BEGIN

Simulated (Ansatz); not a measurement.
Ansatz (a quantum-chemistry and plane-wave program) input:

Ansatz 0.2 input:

END

### Work request
All entries above must be reproduced without a single change.

### Task answer
Simulated (Ansatz); not a measurement.
Ansatz (a quantum-chemistry and plane-wave program) input:

Ansatz 0.2 input:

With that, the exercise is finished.